**ENTRIES SUPPLIED**
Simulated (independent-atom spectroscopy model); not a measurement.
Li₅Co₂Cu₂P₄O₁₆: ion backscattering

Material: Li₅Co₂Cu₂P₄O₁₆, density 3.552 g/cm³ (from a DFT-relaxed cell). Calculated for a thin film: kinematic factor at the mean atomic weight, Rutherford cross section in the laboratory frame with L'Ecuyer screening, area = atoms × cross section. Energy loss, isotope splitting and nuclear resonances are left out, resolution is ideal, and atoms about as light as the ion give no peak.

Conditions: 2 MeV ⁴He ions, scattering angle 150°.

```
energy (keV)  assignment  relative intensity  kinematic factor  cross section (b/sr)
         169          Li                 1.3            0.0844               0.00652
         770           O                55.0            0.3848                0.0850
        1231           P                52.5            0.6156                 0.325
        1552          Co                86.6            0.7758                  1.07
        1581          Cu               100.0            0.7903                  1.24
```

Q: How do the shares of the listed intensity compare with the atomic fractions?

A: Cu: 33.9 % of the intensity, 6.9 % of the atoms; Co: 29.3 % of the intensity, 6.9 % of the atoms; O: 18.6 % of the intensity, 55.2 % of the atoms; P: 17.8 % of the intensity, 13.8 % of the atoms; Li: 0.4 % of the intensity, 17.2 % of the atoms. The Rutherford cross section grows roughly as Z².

**WORK TASK**
Give the listing above again in full, with no word altered.

**WRITTEN ANSWER**
Simulated (independent-atom spectroscopy model); not a measurement.
Li₅Co₂Cu₂P₄O₁₆: ion backscattering

Material: Li₅Co₂Cu₂P₄O₁₆, density 3.552 g/cm³ (from a DFT-relaxed cell). Calculated for a thin film: kinematic factor at the mean atomic weight, Rutherford cross section in the laboratory frame with L'Ecuyer screening, area = atoms × cross section. Energy loss, isotope splitting and nuclear resonances are left out, resolution is ideal, and atoms about as light as the ion give no peak.

Conditions: 2 MeV ⁴He ions, scattering angle 150°.

```
energy (keV)  assignment  relative intensity  kinematic factor  cross section (b/sr)
         169          Li                 1.3            0.0844               0.00652
         770           O                55.0            0.3848                0.0850
        1231           P                52.5            0.6156                 0.325
        1552          Co                86.6            0.7758                  1.07
        1581          Cu               100.0            0.7903                  1.24
```

Q: How do the shares of the listed intensity compare with the atomic fractions?

A: Cu: 33.9 % of the intensity, 6.9 % of the atoms; Co: 29.3 % of the intensity, 6.9 % of the atoms; O: 18.6 % of the intensity, 55.2 % of the atoms; P: 17.8 % of the intensity, 13.8 % of the atoms; Li: 0.4 % of the intensity, 17.2 % of the atoms. The Rutherford cross section grows roughly as Z².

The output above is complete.